Exercise
Starting at the first line of the listing below and ending at the line with "The table shows", copy each line exactly.

Dataset excerpts
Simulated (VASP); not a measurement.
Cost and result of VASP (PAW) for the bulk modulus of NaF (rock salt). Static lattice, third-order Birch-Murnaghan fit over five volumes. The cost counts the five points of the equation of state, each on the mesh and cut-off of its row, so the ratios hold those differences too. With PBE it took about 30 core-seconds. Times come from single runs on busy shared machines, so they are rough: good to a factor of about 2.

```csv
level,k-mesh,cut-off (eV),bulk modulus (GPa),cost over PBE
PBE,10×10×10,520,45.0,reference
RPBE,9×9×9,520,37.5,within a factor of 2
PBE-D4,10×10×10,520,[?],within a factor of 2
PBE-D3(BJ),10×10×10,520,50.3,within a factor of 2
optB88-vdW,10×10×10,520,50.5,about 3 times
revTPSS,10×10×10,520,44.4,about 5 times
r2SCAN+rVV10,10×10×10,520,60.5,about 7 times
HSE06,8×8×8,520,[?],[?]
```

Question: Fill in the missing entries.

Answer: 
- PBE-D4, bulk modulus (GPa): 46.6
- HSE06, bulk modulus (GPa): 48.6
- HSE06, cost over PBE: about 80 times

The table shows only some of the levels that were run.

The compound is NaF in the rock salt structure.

Answer space
Simulated (VASP); not a measurement.
Cost and result of VASP (PAW) for the bulk modulus of NaF (rock salt). Static lattice, third-order Birch-Murnaghan fit over five volumes. The cost counts the five points of the equation of state, each on the mesh and cut-off of its row, so the ratios hold those differences too. With PBE it took about 30 core-seconds. Times come from single runs on busy shared machines, so they are rough: good to a factor of about 2.

```csv
level,k-mesh,cut-off (eV),bulk modulus (GPa),cost over PBE
PBE,10×10×10,520,45.0,reference
RPBE,9×9×9,520,37.5,within a factor of 2
PBE-D4,10×10×10,520,[?],within a factor of 2
PBE-D3(BJ),10×10×10,520,50.3,within a factor of 2
optB88-vdW,10×10×10,520,50.5,about 3 times
revTPSS,10×10×10,520,44.4,about 5 times
r2SCAN+rVV10,10×10×10,520,60.5,about 7 times
HSE06,8×8×8,520,[?],[?]
```

Question: Fill in the missing entries.

Answer: 
- PBE-D4, bulk modulus (GPa): 46.6
- HSE06, bulk modulus (GPa): 48.6
- HSE06, cost over PBE: about 80 times

The table shows only some of the levels that were run.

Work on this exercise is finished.